◆ **Extracted records**
*** Begin section ***

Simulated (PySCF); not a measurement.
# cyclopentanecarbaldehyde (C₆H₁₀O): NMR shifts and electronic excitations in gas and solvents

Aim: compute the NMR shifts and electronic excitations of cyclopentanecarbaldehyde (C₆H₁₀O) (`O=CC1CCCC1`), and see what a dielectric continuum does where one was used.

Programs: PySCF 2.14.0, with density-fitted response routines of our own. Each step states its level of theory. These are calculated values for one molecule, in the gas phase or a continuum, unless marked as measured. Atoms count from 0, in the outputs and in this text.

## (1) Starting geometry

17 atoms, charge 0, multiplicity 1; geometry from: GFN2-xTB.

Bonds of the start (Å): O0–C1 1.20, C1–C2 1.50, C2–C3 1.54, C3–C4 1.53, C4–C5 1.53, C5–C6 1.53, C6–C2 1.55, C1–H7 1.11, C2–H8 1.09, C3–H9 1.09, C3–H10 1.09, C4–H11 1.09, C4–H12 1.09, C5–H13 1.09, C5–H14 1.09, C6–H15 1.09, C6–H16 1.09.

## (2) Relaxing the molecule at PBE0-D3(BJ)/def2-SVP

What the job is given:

*** End section ***

◆ **Assignment**
The expected answer is the complete material, restated exactly.

◆ **Answer area**
Simulated (PySCF); not a measurement.
# cyclopentanecarbaldehyde (C₆H₁₀O): NMR shifts and electronic excitations in gas and solvents

Aim: compute the NMR shifts and electronic excitations of cyclopentanecarbaldehyde (C₆H₁₀O) (`O=CC1CCCC1`), and see what a dielectric continuum does where one was used.

Programs: PySCF 2.14.0, with density-fitted response routines of our own. Each step states its level of theory. These are calculated values for one molecule, in the gas phase or a continuum, unless marked as measured. Atoms count from 0, in the outputs and in this text.

## (1) Starting geometry

17 atoms, charge 0, multiplicity 1; geometry from: GFN2-xTB.

Bonds of the start (Å): O0–C1 1.20, C1–C2 1.50, C2–C3 1.54, C3–C4 1.53, C4–C5 1.53, C5–C6 1.53, C6–C2 1.55, C1–H7 1.11, C2–H8 1.09, C3–H9 1.09, C3–H10 1.09, C4–H11 1.09, C4–H12 1.09, C5–H13 1.09, C5–H14 1.09, C6–H15 1.09, C6–H16 1.09.

## (2) Relaxing the molecule at PBE0-D3(BJ)/def2-SVP

What the job is given:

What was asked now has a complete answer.